#### [DATASET]
▼

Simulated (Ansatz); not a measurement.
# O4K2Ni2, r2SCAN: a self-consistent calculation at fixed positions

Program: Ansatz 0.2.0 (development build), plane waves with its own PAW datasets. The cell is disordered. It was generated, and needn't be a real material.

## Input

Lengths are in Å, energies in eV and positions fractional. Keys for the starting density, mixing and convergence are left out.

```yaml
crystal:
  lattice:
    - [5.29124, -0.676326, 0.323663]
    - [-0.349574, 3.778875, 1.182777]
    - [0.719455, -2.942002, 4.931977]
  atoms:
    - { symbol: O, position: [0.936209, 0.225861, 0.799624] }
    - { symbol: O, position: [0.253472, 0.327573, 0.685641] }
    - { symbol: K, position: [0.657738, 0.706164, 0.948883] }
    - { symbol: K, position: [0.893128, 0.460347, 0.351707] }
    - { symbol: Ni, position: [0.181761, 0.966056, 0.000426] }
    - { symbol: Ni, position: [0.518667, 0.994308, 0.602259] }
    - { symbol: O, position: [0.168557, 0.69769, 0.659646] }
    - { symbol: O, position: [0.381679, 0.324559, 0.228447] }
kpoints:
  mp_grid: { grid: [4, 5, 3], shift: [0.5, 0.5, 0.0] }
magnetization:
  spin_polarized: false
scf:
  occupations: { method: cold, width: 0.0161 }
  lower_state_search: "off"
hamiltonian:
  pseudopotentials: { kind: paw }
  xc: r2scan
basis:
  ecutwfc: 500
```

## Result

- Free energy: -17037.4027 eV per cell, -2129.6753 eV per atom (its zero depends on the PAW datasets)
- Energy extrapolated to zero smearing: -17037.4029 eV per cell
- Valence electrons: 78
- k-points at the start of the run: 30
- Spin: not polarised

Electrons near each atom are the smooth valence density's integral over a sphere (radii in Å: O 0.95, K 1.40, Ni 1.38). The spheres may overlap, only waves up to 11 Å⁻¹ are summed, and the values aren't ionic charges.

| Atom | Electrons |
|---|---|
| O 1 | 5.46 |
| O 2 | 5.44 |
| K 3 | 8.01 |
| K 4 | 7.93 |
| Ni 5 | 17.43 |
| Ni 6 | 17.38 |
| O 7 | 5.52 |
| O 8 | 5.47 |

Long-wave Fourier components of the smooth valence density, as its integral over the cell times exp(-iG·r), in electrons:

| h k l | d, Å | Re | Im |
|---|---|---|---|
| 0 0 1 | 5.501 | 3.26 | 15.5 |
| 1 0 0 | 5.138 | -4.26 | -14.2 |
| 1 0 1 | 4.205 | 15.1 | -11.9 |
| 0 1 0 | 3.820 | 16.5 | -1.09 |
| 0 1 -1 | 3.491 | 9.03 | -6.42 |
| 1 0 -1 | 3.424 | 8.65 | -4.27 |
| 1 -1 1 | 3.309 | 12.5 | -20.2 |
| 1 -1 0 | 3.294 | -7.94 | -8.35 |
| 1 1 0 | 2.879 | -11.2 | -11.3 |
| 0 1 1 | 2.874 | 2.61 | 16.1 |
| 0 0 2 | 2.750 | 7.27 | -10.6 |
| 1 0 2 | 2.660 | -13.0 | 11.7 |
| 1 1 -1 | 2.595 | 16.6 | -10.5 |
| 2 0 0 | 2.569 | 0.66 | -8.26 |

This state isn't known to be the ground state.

▲

#### [ACTIVITY]
Using the records above, set down exactly the lines from the one with "-4.26 | -14.2 |" through the one with "0.66 | -8.26 |", inclusive, and nothing more.

#### [EXPECTED ANSWER]
| 1 0 0 | 5.138 | -4.26 | -14.2 |
| 1 0 1 | 4.205 | 15.1 | -11.9 |
| 0 1 0 | 3.820 | 16.5 | -1.09 |
| 0 1 -1 | 3.491 | 9.03 | -6.42 |
| 1 0 -1 | 3.424 | 8.65 | -4.27 |
| 1 -1 1 | 3.309 | 12.5 | -20.2 |
| 1 -1 0 | 3.294 | -7.94 | -8.35 |
| 1 1 0 | 2.879 | -11.2 | -11.3 |
| 0 1 1 | 2.874 | 2.61 | 16.1 |
| 0 0 2 | 2.750 | 7.27 | -10.6 |
| 1 0 2 | 2.660 | -13.0 | 11.7 |
| 1 1 -1 | 2.595 | 16.6 | -10.5 |
| 2 0 0 | 2.569 | 0.66 | -8.26 |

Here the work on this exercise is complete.